═══ LISTED RECORDS ═══

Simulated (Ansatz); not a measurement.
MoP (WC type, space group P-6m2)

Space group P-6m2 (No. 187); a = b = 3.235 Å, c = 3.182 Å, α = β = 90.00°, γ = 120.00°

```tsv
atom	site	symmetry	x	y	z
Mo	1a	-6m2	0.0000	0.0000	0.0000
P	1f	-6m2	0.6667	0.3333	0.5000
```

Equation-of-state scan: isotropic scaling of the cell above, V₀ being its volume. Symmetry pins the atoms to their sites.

═══

__ACTION ITEM__
Beginning with the opening line and ending with the final one, transcribe the material exactly.

__YOUR RESPONSE__
Simulated (Ansatz); not a measurement.
MoP (WC type, space group P-6m2)

Space group P-6m2 (No. 187); a = b = 3.235 Å, c = 3.182 Å, α = β = 90.00°, γ = 120.00°

```tsv
atom	site	symmetry	x	y	z
Mo	1a	-6m2	0.0000	0.0000	0.0000
P	1f	-6m2	0.6667	0.3333	0.5000
```

Equation-of-state scan: isotropic scaling of the cell above, V₀ being its volume. Symmetry pins the atoms to their sites.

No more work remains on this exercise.